ASSIGNED TASK> Transcribe the data exactly.

SOURCE INFORMATION>
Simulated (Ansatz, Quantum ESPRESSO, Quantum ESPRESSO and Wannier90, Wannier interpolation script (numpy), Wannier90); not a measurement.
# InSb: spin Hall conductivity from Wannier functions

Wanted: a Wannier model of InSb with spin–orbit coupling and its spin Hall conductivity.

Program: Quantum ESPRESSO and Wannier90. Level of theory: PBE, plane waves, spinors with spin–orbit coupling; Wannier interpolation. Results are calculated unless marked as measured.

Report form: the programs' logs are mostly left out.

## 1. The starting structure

TASK SOLUTION>
Simulated (Ansatz, Quantum ESPRESSO, Quantum ESPRESSO and Wannier90, Wannier interpolation script (numpy), Wannier90); not a measurement.
# InSb: spin Hall conductivity from Wannier functions

Wanted: a Wannier model of InSb with spin–orbit coupling and its spin Hall conductivity.

Program: Quantum ESPRESSO and Wannier90. Level of theory: PBE, plane waves, spinors with spin–orbit coupling; Wannier interpolation. Results are calculated unless marked as measured.

Report form: the programs' logs are mostly left out.

## 1. The starting structure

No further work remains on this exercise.